→ **Action item**
Copy the first line of the material below and every later line through the line containing "# SnLi2Ag, r2SCAN: a", without any other output.

→ **Record extracts**
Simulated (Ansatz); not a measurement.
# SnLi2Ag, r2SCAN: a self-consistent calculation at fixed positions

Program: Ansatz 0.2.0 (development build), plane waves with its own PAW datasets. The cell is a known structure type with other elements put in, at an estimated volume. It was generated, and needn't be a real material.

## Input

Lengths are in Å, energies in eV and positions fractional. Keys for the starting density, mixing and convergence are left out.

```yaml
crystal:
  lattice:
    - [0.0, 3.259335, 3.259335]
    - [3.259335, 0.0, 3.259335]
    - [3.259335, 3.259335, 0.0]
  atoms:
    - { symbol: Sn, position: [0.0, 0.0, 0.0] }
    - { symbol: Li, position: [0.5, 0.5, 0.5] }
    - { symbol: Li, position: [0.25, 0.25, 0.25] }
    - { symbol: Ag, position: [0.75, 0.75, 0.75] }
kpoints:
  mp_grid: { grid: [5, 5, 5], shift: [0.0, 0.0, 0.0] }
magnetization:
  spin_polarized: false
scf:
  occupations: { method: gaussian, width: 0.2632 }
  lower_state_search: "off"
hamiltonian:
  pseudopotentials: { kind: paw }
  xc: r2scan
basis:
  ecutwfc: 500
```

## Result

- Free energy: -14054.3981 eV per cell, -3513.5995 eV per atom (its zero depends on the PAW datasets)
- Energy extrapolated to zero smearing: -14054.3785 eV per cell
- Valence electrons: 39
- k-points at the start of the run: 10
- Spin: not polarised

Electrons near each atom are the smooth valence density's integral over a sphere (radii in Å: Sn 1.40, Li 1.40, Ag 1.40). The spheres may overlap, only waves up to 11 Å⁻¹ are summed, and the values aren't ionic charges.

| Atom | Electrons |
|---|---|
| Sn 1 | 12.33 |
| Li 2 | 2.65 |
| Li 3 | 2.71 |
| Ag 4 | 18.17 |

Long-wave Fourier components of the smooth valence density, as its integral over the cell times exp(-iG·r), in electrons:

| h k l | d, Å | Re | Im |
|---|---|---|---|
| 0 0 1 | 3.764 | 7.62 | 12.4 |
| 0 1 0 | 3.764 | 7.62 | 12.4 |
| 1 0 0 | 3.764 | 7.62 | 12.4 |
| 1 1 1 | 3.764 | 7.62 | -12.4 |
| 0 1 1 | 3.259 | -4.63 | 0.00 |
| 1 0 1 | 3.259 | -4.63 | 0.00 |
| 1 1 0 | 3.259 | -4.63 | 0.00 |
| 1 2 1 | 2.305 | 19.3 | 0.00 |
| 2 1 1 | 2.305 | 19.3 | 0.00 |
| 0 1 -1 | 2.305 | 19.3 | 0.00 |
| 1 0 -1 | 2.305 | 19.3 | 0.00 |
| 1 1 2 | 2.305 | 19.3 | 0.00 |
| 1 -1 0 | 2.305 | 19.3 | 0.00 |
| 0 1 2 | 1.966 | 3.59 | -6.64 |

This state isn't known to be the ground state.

→ **Worked solution**
Simulated (Ansatz); not a measurement.
# SnLi2Ag, r2SCAN: a self-consistent calculation at fixed positions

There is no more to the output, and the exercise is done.